Word for word, restate the lines from the start of the data below through the line containing "Q: Which run".

(SUPPLIED MATERIAL)

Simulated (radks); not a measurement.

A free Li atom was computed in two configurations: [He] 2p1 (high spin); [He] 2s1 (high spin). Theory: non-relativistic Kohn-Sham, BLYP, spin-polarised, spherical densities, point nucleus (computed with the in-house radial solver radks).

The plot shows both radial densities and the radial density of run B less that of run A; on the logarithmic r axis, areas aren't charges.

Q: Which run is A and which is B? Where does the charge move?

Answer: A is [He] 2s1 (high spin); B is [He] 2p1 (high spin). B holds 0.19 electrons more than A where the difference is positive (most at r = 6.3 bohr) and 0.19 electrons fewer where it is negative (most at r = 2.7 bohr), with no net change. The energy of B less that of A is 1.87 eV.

(End SUPPLIED MATERIAL)

# PROBLEM SOLUTION
Simulated (radks); not a measurement.

A free Li atom was computed in two configurations: [He] 2p1 (high spin); [He] 2s1 (high spin). Theory: non-relativistic Kohn-Sham, BLYP, spin-polarised, spherical densities, point nucleus (computed with the in-house radial solver radks).

The plot shows both radial densities and the radial density of run B less that of run A; on the logarithmic r axis, areas aren't charges.

Q: Which run is A and which is B? Where does the charge move?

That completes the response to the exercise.